EXERCISE DATA:
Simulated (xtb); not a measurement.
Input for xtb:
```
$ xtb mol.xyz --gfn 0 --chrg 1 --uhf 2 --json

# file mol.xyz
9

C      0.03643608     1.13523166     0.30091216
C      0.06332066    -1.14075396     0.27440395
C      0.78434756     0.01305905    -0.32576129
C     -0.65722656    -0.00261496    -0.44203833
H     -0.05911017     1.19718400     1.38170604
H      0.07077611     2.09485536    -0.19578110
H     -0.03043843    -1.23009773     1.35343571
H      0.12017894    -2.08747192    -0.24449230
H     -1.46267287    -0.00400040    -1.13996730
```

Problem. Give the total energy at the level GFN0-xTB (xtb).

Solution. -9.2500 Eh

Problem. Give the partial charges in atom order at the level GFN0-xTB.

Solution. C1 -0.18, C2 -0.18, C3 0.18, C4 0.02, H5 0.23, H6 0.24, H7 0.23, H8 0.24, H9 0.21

ACTION ITEM:
Please give again only the lines from the start of the material through the line holding "Solution. -9.2500 Eh", exactly as they are written.

TASK ANSWER:
Simulated (xtb); not a measurement.
Input for xtb:
```
$ xtb mol.xyz --gfn 0 --chrg 1 --uhf 2 --json

# file mol.xyz
9

C      0.03643608     1.13523166     0.30091216
C      0.06332066    -1.14075396     0.27440395
C      0.78434756     0.01305905    -0.32576129
C     -0.65722656    -0.00261496    -0.44203833
H     -0.05911017     1.19718400     1.38170604
H      0.07077611     2.09485536    -0.19578110
H     -0.03043843    -1.23009773     1.35343571
H      0.12017894    -2.08747192    -0.24449230
H     -1.46267287    -0.00400040    -1.13996730
```

Problem. Give the total energy at the level GFN0-xTB (xtb).

Solution. -9.2500 Eh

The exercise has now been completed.